:: DATA FOR REVIEW

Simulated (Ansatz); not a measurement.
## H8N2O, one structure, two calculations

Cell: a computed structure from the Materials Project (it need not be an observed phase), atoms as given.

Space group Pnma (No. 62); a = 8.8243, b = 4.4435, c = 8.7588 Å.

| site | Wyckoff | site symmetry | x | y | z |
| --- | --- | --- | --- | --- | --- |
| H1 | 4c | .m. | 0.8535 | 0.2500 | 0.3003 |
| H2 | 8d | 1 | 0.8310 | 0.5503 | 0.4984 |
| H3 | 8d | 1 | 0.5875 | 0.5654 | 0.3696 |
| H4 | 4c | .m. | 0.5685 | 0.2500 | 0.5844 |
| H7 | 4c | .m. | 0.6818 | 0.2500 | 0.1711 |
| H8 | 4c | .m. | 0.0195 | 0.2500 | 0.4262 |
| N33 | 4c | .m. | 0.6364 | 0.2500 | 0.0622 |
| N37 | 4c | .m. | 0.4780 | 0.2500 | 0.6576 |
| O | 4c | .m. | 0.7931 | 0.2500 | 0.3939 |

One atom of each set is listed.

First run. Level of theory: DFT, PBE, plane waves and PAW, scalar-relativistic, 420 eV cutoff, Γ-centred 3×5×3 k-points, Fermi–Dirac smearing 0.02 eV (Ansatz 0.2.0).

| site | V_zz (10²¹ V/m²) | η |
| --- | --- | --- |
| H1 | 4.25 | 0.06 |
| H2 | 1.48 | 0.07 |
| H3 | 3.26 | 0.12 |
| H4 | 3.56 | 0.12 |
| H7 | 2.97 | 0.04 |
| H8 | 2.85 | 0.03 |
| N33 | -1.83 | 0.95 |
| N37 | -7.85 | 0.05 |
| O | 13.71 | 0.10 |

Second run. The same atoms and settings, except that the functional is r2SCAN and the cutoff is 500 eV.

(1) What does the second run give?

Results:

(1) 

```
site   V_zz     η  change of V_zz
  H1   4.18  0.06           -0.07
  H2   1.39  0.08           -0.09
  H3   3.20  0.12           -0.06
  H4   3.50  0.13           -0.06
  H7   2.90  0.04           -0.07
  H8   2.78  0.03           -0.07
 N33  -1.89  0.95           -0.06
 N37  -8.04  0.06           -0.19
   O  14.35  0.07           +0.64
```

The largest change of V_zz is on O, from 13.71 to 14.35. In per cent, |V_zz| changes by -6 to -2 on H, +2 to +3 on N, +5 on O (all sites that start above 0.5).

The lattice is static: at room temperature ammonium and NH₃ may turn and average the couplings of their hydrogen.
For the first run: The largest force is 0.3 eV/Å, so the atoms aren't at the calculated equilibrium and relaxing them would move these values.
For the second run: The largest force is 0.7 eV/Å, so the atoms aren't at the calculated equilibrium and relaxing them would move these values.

::::

WORK REQUEST - Please give back the records exactly as written, beginning at the first line and including the line that holds "Space group Pnma" as the last.

SOLUTION -
Simulated (Ansatz); not a measurement.
## H8N2O, one structure, two calculations

Cell: a computed structure from the Materials Project (it need not be an observed phase), atoms as given.

Space group Pnma (No. 62); a = 8.8243, b = 4.4435, c = 8.7588 Å.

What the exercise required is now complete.